> Work instruction
Each line from the start of the records through the line containing "## 1. Set-up" is to be transcribed exactly, and no other line is to be included.

[Dataset excerpts Boundary: Start]

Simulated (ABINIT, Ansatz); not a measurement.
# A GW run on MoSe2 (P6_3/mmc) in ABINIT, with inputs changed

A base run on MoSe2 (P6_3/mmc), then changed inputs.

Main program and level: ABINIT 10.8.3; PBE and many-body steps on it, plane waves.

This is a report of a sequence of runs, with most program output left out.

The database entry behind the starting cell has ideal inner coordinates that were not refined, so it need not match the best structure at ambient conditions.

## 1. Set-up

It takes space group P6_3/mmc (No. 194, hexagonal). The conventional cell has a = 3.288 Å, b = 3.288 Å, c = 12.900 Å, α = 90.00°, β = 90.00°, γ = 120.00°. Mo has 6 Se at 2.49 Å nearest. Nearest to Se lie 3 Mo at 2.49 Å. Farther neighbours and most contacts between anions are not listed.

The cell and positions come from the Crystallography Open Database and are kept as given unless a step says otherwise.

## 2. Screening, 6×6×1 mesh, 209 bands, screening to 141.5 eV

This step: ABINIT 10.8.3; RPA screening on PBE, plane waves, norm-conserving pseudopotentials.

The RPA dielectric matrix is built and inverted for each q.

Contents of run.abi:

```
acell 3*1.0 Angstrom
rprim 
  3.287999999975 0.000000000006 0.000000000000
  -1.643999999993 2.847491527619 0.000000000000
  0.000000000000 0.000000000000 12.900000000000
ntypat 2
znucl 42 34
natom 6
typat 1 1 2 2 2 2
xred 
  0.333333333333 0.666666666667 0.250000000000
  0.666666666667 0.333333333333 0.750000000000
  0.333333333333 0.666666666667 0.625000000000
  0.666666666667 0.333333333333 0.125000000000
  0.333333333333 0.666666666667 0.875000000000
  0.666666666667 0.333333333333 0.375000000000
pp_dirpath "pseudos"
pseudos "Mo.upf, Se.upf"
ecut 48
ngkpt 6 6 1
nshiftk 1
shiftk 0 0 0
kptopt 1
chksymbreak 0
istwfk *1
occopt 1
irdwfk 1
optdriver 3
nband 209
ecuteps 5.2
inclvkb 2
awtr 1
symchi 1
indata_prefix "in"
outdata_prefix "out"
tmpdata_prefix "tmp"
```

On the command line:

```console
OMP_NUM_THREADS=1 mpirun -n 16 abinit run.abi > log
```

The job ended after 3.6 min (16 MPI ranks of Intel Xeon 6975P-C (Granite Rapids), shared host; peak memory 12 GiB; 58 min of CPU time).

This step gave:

[Dataset excerpts Boundary: End]

> Result
Simulated (ABINIT, Ansatz); not a measurement.
# A GW run on MoSe2 (P6_3/mmc) in ABINIT, with inputs changed

A base run on MoSe2 (P6_3/mmc), then changed inputs.

Main program and level: ABINIT 10.8.3; PBE and many-body steps on it, plane waves.

This is a report of a sequence of runs, with most program output left out.

The database entry behind the starting cell has ideal inner coordinates that were not refined, so it need not match the best structure at ambient conditions.

## 1. Set-up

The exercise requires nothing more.